## Record set
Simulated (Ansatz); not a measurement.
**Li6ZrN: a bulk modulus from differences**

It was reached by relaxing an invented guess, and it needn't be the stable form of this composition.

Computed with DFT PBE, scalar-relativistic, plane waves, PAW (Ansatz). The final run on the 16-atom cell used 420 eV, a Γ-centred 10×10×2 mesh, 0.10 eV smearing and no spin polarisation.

## Activity
As listed above, the lines from the line with "modulus from differences**" to the line with "It was reached" are to be echoed exactly, with both ends included and nothing added.

## Worked solution
**Li6ZrN: a bulk modulus from differences**

It was reached by relaxing an invented guess, and it needn't be the stable form of this composition.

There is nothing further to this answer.